Work item ▸ Every record below must be set down again exactly as given.

Raw data ▸
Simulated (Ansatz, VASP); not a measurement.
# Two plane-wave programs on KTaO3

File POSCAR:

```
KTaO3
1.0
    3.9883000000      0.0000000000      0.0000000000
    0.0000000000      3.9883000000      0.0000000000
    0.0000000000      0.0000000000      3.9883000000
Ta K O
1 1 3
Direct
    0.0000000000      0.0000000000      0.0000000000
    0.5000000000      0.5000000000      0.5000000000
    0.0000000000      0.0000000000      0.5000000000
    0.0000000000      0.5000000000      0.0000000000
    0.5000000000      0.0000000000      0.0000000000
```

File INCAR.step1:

Result ▸
Simulated (Ansatz, VASP); not a measurement.
# Two plane-wave programs on KTaO3

File POSCAR:

```
KTaO3
1.0
    3.9883000000      0.0000000000      0.0000000000
    0.0000000000      3.9883000000      0.0000000000
    0.0000000000      0.0000000000      3.9883000000
Ta K O
1 1 3
Direct
    0.0000000000      0.0000000000      0.0000000000
    0.5000000000      0.5000000000      0.5000000000
    0.0000000000      0.0000000000      0.5000000000
    0.0000000000      0.5000000000      0.0000000000
    0.5000000000      0.0000000000      0.0000000000
```

File INCAR.step1:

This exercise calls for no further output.